● Work item: After reading the entries below, copy word for word the lines from the first through the line containing "The input file", and stop there.

● Extracted records:
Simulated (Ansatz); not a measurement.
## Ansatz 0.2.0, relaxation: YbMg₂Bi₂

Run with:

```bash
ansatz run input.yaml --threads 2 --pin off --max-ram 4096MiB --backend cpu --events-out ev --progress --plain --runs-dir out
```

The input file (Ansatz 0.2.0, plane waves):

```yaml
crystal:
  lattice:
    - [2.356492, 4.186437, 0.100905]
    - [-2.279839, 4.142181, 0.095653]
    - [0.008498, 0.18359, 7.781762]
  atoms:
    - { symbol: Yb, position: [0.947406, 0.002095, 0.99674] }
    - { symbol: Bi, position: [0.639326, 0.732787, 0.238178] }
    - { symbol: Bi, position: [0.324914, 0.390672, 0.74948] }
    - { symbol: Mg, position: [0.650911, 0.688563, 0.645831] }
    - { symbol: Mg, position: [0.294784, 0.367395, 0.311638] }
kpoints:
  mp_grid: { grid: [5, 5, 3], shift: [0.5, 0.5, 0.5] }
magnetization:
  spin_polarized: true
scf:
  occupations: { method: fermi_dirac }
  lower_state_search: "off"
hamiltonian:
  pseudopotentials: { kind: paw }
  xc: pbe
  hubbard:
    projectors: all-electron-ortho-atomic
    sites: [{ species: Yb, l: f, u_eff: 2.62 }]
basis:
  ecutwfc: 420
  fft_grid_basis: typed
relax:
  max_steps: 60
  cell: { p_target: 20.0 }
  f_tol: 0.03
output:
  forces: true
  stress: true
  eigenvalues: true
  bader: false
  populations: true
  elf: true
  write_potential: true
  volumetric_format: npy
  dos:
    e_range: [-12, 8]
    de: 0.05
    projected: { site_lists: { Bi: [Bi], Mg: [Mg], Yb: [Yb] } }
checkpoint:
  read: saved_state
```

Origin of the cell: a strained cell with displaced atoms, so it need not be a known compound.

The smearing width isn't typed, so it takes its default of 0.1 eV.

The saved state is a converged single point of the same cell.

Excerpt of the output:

● Exercise response:
Simulated (Ansatz); not a measurement.
## Ansatz 0.2.0, relaxation: YbMg₂Bi₂

Run with:

```bash
ansatz run input.yaml --threads 2 --pin off --max-ram 4096MiB --backend cpu --events-out ev --progress --plain --runs-dir out
```

The input file (Ansatz 0.2.0, plane waves):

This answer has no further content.